**ACTIVITY**
Up to and including the line with "Question: List the wavenumbers.", copy the records below exactly from their first line.

**SOURCE INFORMATION**
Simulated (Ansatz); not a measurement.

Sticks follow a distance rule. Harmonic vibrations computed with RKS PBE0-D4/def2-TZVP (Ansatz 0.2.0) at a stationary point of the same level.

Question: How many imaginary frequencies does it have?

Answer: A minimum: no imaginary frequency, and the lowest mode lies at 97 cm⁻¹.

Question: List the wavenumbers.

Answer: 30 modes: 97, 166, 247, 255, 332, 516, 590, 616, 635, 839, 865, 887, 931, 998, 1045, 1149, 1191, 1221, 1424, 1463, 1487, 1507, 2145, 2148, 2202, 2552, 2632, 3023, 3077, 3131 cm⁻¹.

**EXERCISE SOLUTION**
Simulated (Ansatz); not a measurement.

Sticks follow a distance rule. Harmonic vibrations computed with RKS PBE0-D4/def2-TZVP (Ansatz 0.2.0) at a stationary point of the same level.

Question: How many imaginary frequencies does it have?

Answer: A minimum: no imaginary frequency, and the lowest mode lies at 97 cm⁻¹.

Question: List the wavenumbers.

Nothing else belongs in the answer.